[Source data — start]

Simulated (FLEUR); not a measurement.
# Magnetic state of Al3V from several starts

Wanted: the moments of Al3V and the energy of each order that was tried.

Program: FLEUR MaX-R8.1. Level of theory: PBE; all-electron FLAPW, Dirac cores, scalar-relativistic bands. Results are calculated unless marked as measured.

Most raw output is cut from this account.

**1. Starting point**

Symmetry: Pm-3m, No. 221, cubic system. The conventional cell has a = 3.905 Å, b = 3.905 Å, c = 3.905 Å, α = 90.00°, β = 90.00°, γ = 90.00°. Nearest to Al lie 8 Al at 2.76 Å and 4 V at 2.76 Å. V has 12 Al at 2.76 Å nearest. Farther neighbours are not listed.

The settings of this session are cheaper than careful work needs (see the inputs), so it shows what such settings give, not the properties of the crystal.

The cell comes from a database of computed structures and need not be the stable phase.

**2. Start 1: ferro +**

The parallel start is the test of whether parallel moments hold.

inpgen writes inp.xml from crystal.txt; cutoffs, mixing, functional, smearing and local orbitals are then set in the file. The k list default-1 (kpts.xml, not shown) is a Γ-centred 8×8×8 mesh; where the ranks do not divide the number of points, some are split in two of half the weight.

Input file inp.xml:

[Source data — finish]

Assigned task:
Set down the whole listing exactly.

Task response:
Simulated (FLEUR); not a measurement.
# Magnetic state of Al3V from several starts

Wanted: the moments of Al3V and the energy of each order that was tried.

Program: FLEUR MaX-R8.1. Level of theory: PBE; all-electron FLAPW, Dirac cores, scalar-relativistic bands. Results are calculated unless marked as measured.

Most raw output is cut from this account.

**1. Starting point**

Symmetry: Pm-3m, No. 221, cubic system. The conventional cell has a = 3.905 Å, b = 3.905 Å, c = 3.905 Å, α = 90.00°, β = 90.00°, γ = 90.00°. Nearest to Al lie 8 Al at 2.76 Å and 4 V at 2.76 Å. V has 12 Al at 2.76 Å nearest. Farther neighbours are not listed.

The settings of this session are cheaper than careful work needs (see the inputs), so it shows what such settings give, not the properties of the crystal.

The cell comes from a database of computed structures and need not be the stable phase.

**2. Start 1: ferro +**

The parallel start is the test of whether parallel moments hold.

inpgen writes inp.xml from crystal.txt; cutoffs, mixing, functional, smearing and local orbitals are then set in the file. The k list default-1 (kpts.xml, not shown) is a Γ-centred 8×8×8 mesh; where the ranks do not divide the number of points, some are split in two of half the weight.

Input file inp.xml:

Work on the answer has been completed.